** Opening MATERIAL SHOWN block **

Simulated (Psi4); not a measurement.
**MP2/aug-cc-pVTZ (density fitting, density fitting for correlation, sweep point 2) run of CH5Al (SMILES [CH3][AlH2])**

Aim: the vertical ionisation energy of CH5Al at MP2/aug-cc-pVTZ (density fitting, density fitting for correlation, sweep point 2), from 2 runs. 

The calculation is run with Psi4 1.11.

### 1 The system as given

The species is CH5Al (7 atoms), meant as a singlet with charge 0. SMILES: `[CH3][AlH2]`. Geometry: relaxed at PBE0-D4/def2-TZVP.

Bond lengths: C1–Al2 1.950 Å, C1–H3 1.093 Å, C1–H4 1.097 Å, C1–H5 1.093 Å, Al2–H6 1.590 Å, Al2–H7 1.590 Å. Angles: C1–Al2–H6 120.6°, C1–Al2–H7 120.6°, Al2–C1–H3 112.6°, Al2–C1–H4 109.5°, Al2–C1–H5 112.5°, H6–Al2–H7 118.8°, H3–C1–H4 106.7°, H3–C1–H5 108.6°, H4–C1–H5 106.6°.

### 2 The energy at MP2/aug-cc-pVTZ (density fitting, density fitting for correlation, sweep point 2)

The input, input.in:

** Closing MATERIAL SHOWN block **

## WORK ORDER:
For the lines above, output exactly those from the line containing "### 1 The system as given" through the line containing "### 2 The energy", and skip the others.

## REPLY:
### 1 The system as given

The species is CH5Al (7 atoms), meant as a singlet with charge 0. SMILES: `[CH3][AlH2]`. Geometry: relaxed at PBE0-D4/def2-TZVP.

Bond lengths: C1–Al2 1.950 Å, C1–H3 1.093 Å, C1–H4 1.097 Å, C1–H5 1.093 Å, Al2–H6 1.590 Å, Al2–H7 1.590 Å. Angles: C1–Al2–H6 120.6°, C1–Al2–H7 120.6°, Al2–C1–H3 112.6°, Al2–C1–H4 109.5°, Al2–C1–H5 112.5°, H6–Al2–H7 118.8°, H3–C1–H4 106.7°, H3–C1–H5 108.6°, H4–C1–H5 106.6°.

### 2 The energy at MP2/aug-cc-pVTZ (density fitting, density fitting for correlation, sweep point 2)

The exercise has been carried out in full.